Source data ->
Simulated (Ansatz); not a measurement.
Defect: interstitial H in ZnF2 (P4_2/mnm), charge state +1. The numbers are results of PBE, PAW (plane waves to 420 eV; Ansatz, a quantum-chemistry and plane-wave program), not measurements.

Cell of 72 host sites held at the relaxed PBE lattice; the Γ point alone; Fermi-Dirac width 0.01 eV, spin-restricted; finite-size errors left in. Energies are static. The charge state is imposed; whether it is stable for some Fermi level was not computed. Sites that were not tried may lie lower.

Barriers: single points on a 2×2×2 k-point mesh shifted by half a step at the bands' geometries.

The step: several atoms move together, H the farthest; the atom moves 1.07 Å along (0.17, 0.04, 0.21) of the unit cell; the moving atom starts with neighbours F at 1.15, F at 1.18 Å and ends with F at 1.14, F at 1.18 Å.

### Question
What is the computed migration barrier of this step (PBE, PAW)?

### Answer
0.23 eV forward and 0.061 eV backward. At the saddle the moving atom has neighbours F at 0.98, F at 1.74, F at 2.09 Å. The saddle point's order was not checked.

Work task ->
Would you quote everything above from the line containing "Barriers: single points" down to the line containing "### Question"? Include both of those lines and nothing else.

Problem solution ->
Barriers: single points on a 2×2×2 k-point mesh shifted by half a step at the bands' geometries.

The step: several atoms move together, H the farthest; the atom moves 1.07 Å along (0.17, 0.04, 0.21) of the unit cell; the moving atom starts with neighbours F at 1.15, F at 1.18 Å and ends with F at 1.14, F at 1.18 Å.

### Question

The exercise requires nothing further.